**Given records**.
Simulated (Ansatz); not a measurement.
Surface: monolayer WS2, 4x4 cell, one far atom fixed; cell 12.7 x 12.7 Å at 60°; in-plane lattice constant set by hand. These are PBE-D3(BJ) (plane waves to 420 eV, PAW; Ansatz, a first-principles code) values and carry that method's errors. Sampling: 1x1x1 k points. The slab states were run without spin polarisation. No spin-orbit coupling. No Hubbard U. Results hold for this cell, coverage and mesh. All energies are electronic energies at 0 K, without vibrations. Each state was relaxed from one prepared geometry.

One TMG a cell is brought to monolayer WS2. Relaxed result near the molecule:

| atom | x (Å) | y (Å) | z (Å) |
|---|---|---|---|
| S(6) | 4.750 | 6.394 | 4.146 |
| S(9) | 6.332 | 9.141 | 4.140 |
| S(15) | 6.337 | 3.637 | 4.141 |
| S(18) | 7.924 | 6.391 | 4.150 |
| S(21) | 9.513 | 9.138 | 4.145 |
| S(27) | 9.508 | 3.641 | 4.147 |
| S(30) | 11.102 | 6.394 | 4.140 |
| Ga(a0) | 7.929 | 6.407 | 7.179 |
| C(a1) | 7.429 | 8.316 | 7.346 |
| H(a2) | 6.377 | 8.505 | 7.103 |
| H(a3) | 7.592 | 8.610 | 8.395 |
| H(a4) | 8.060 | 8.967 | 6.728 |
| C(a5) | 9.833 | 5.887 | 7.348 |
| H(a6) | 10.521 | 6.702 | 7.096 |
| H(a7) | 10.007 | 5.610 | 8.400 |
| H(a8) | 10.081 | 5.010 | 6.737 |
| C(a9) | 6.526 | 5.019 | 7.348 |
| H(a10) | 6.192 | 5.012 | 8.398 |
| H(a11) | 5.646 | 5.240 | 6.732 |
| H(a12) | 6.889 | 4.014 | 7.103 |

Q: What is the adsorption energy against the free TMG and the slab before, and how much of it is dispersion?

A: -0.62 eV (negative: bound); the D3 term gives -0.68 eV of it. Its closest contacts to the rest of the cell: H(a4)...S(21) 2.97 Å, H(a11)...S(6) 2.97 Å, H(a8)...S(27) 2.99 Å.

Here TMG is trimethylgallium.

**Task item**. Copy out the lines above word for word, stopping after the line containing "6.702 | 7.096 |".

**Exercise solution**.
Simulated (Ansatz); not a measurement.
Surface: monolayer WS2, 4x4 cell, one far atom fixed; cell 12.7 x 12.7 Å at 60°; in-plane lattice constant set by hand. These are PBE-D3(BJ) (plane waves to 420 eV, PAW; Ansatz, a first-principles code) values and carry that method's errors. Sampling: 1x1x1 k points. The slab states were run without spin polarisation. No spin-orbit coupling. No Hubbard U. Results hold for this cell, coverage and mesh. All energies are electronic energies at 0 K, without vibrations. Each state was relaxed from one prepared geometry.

One TMG a cell is brought to monolayer WS2. Relaxed result near the molecule:

| atom | x (Å) | y (Å) | z (Å) |
|---|---|---|---|
| S(6) | 4.750 | 6.394 | 4.146 |
| S(9) | 6.332 | 9.141 | 4.140 |
| S(15) | 6.337 | 3.637 | 4.141 |
| S(18) | 7.924 | 6.391 | 4.150 |
| S(21) | 9.513 | 9.138 | 4.145 |
| S(27) | 9.508 | 3.641 | 4.147 |
| S(30) | 11.102 | 6.394 | 4.140 |
| Ga(a0) | 7.929 | 6.407 | 7.179 |
| C(a1) | 7.429 | 8.316 | 7.346 |
| H(a2) | 6.377 | 8.505 | 7.103 |
| H(a3) | 7.592 | 8.610 | 8.395 |
| H(a4) | 8.060 | 8.967 | 6.728 |
| C(a5) | 9.833 | 5.887 | 7.348 |
| H(a6) | 10.521 | 6.702 | 7.096 |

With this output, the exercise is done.